- Opening Delimiter -
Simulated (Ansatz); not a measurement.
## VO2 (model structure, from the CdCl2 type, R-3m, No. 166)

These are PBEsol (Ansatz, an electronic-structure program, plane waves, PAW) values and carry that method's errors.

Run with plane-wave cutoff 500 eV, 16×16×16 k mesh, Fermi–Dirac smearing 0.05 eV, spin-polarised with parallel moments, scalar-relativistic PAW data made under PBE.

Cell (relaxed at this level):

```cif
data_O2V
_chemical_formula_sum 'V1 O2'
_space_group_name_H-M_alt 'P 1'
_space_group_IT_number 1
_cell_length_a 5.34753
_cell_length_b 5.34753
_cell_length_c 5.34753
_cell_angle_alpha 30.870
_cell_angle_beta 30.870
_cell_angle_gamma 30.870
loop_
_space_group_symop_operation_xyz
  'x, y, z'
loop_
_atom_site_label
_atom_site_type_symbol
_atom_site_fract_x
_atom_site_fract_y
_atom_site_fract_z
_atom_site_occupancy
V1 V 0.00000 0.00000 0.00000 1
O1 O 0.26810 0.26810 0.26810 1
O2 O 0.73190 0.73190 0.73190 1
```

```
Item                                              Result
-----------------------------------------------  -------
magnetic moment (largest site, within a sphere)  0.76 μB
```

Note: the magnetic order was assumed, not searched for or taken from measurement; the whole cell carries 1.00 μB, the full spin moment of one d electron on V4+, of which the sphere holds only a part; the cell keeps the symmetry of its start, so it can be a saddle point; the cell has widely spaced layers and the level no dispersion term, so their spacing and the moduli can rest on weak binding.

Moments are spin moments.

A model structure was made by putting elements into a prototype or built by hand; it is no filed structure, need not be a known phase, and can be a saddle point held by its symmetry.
- Closing Delimiter -

=== TASK ITEM ===
Return only the stretch of the material above from the line holding "These are PBEsol" through the line holding "Moments are spin moments.", copied exactly.

=== RESPONSE AREA ===
These are PBEsol (Ansatz, an electronic-structure program, plane waves, PAW) values and carry that method's errors.

Run with plane-wave cutoff 500 eV, 16×16×16 k mesh, Fermi–Dirac smearing 0.05 eV, spin-polarised with parallel moments, scalar-relativistic PAW data made under PBE.

Cell (relaxed at this level):

```cif
data_O2V
_chemical_formula_sum 'V1 O2'
_space_group_name_H-M_alt 'P 1'
_space_group_IT_number 1
_cell_length_a 5.34753
_cell_length_b 5.34753
_cell_length_c 5.34753
_cell_angle_alpha 30.870
_cell_angle_beta 30.870
_cell_angle_gamma 30.870
loop_
_space_group_symop_operation_xyz
  'x, y, z'
loop_
_atom_site_label
_atom_site_type_symbol
_atom_site_fract_x
_atom_site_fract_y
_atom_site_fract_z
_atom_site_occupancy
V1 V 0.00000 0.00000 0.00000 1
O1 O 0.26810 0.26810 0.26810 1
O2 O 0.73190 0.73190 0.73190 1
```

```
Item                                              Result
-----------------------------------------------  -------
magnetic moment (largest site, within a sphere)  0.76 μB
```

Note: the magnetic order was assumed, not searched for or taken from measurement; the whole cell carries 1.00 μB, the full spin moment of one d electron on V4+, of which the sphere holds only a part; the cell keeps the symmetry of its start, so it can be a saddle point; the cell has widely spaced layers and the level no dispersion term, so their spacing and the moduli can rest on weak binding.

Moments are spin moments.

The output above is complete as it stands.